BEGIN SUPPLIED INFORMATION

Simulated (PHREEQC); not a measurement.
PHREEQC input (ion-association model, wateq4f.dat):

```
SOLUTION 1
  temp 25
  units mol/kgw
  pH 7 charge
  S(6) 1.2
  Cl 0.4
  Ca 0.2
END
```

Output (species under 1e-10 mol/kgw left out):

END SUPPLIED INFORMATION

**REQUIRED ACTION:** Take the listing above and write it out again exactly.

**TASK ANSWER:**
Simulated (PHREEQC); not a measurement.
PHREEQC input (ion-association model, wateq4f.dat):

```
SOLUTION 1
  temp 25
  units mol/kgw
  pH 7 charge
  S(6) 1.2
  Cl 0.4
  Ca 0.2
END
```

Output (species under 1e-10 mol/kgw left out):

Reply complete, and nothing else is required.